Entries provided:
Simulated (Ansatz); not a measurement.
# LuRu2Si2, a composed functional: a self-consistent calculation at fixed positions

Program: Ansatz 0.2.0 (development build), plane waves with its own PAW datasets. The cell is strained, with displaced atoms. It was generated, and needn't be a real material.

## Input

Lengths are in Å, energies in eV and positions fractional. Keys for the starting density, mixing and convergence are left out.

Activity:
A verbatim copy of every record is what you should return.

Answer box:
Simulated (Ansatz); not a measurement.
# LuRu2Si2, a composed functional: a self-consistent calculation at fixed positions

Program: Ansatz 0.2.0 (development build), plane waves with its own PAW datasets. The cell is strained, with displaced atoms. It was generated, and needn't be a real material.

## Input

Lengths are in Å, energies in eV and positions fractional. Keys for the starting density, mixing and convergence are left out.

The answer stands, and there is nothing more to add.